■ Dataset excerpts ■
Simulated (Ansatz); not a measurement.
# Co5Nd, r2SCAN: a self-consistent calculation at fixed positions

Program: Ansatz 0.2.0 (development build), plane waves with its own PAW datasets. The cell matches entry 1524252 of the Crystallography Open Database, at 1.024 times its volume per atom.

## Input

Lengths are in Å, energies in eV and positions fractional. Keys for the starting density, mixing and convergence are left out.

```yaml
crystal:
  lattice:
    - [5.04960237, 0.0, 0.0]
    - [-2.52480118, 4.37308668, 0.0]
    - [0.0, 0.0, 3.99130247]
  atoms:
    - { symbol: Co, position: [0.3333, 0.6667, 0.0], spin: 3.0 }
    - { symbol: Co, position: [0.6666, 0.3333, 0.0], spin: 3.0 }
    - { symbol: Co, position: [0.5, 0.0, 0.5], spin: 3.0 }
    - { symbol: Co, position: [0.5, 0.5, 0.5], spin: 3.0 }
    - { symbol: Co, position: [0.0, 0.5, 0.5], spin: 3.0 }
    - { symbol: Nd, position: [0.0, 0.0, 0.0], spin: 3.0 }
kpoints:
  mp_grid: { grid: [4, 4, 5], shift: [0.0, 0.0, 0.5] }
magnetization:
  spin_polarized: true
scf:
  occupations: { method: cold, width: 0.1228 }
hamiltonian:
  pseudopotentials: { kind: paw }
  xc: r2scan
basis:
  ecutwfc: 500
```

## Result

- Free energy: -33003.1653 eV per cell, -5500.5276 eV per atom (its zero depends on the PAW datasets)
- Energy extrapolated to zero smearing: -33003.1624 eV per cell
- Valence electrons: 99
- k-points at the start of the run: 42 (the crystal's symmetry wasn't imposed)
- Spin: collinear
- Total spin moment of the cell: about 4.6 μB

■ Work task ■
All the lines above are to be copied exactly, with none left out.

■ Response box ■
Simulated (Ansatz); not a measurement.
# Co5Nd, r2SCAN: a self-consistent calculation at fixed positions

Program: Ansatz 0.2.0 (development build), plane waves with its own PAW datasets. The cell matches entry 1524252 of the Crystallography Open Database, at 1.024 times its volume per atom.

## Input

Lengths are in Å, energies in eV and positions fractional. Keys for the starting density, mixing and convergence are left out.

```yaml
crystal:
  lattice:
    - [5.04960237, 0.0, 0.0]
    - [-2.52480118, 4.37308668, 0.0]
    - [0.0, 0.0, 3.99130247]
  atoms:
    - { symbol: Co, position: [0.3333, 0.6667, 0.0], spin: 3.0 }
    - { symbol: Co, position: [0.6666, 0.3333, 0.0], spin: 3.0 }
    - { symbol: Co, position: [0.5, 0.0, 0.5], spin: 3.0 }
    - { symbol: Co, position: [0.5, 0.5, 0.5], spin: 3.0 }
    - { symbol: Co, position: [0.0, 0.5, 0.5], spin: 3.0 }
    - { symbol: Nd, position: [0.0, 0.0, 0.0], spin: 3.0 }
kpoints:
  mp_grid: { grid: [4, 4, 5], shift: [0.0, 0.0, 0.5] }
magnetization:
  spin_polarized: true
scf:
  occupations: { method: cold, width: 0.1228 }
hamiltonian:
  pseudopotentials: { kind: paw }
  xc: r2scan
basis:
  ecutwfc: 500
```

## Result

- Free energy: -33003.1653 eV per cell, -5500.5276 eV per atom (its zero depends on the PAW datasets)
- Energy extrapolated to zero smearing: -33003.1624 eV per cell
- Valence electrons: 99
- k-points at the start of the run: 42 (the crystal's symmetry wasn't imposed)
- Spin: collinear
- Total spin moment of the cell: about 4.6 μB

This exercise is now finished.